- Activity -
Restate every entry word for word.

- Data section -
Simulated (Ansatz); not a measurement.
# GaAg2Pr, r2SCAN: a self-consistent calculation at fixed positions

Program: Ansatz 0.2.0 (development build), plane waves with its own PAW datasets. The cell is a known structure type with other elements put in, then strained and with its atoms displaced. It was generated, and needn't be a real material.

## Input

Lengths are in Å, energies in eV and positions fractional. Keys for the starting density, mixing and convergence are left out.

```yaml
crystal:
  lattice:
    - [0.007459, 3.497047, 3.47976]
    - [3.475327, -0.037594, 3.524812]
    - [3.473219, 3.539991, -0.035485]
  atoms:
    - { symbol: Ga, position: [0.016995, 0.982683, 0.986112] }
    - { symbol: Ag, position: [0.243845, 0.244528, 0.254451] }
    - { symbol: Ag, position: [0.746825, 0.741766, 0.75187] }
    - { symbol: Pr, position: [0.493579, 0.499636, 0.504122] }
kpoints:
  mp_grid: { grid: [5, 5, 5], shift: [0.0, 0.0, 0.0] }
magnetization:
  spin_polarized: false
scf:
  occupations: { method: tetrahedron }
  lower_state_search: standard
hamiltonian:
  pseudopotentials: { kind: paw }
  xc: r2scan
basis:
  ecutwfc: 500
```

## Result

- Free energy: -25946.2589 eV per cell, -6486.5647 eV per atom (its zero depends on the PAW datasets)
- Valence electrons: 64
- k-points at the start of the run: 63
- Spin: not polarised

- Answer space -
Simulated (Ansatz); not a measurement.
# GaAg2Pr, r2SCAN: a self-consistent calculation at fixed positions

Program: Ansatz 0.2.0 (development build), plane waves with its own PAW datasets. The cell is a known structure type with other elements put in, then strained and with its atoms displaced. It was generated, and needn't be a real material.

## Input

Lengths are in Å, energies in eV and positions fractional. Keys for the starting density, mixing and convergence are left out.

```yaml
crystal:
  lattice:
    - [0.007459, 3.497047, 3.47976]
    - [3.475327, -0.037594, 3.524812]
    - [3.473219, 3.539991, -0.035485]
  atoms:
    - { symbol: Ga, position: [0.016995, 0.982683, 0.986112] }
    - { symbol: Ag, position: [0.243845, 0.244528, 0.254451] }
    - { symbol: Ag, position: [0.746825, 0.741766, 0.75187] }
    - { symbol: Pr, position: [0.493579, 0.499636, 0.504122] }
kpoints:
  mp_grid: { grid: [5, 5, 5], shift: [0.0, 0.0, 0.0] }
magnetization:
  spin_polarized: false
scf:
  occupations: { method: tetrahedron }
  lower_state_search: standard
hamiltonian:
  pseudopotentials: { kind: paw }
  xc: r2scan
basis:
  ecutwfc: 500
```

## Result

- Free energy: -25946.2589 eV per cell, -6486.5647 eV per atom (its zero depends on the PAW datasets)
- Valence electrons: 64
- k-points at the start of the run: 63
- Spin: not polarised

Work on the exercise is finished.